[DATASET EXCERPTS]
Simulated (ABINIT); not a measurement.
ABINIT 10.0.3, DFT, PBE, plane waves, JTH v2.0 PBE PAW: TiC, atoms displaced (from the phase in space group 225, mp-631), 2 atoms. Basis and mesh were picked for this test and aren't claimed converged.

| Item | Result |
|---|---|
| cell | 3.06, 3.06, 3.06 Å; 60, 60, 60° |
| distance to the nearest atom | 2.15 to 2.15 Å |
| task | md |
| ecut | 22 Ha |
[/DATASET EXCERPTS]

→ WORK REQUEST: Repeat the records above exactly, from the first line to the last.

→ WRITTEN REPLY:
Simulated (ABINIT); not a measurement.
ABINIT 10.0.3, DFT, PBE, plane waves, JTH v2.0 PBE PAW: TiC, atoms displaced (from the phase in space group 225, mp-631), 2 atoms. Basis and mesh were picked for this test and aren't claimed converged.

| Item | Result |
|---|---|
| cell | 3.06, 3.06, 3.06 Å; 60, 60, 60° |
| distance to the nearest atom | 2.15 to 2.15 Å |
| task | md |
| ecut | 22 Ha |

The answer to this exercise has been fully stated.